_Required action_
Would you quote the material below from its first line through the line containing "## SrLa₂O₄: electron", exactly and with both ends included?

=== Section Start ===
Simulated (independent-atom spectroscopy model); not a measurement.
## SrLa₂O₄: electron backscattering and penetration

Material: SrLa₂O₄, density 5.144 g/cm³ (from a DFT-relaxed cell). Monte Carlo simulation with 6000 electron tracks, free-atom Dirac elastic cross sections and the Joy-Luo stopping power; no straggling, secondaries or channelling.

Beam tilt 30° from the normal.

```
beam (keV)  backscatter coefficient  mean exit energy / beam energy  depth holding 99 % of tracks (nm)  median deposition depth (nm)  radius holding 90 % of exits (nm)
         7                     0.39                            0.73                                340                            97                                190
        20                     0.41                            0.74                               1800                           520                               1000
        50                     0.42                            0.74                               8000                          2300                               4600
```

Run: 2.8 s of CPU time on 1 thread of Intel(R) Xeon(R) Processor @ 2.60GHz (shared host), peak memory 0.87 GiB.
=== Section End ===

_Answer space_
Simulated (independent-atom spectroscopy model); not a measurement.
## SrLa₂O₄: electron backscattering and penetration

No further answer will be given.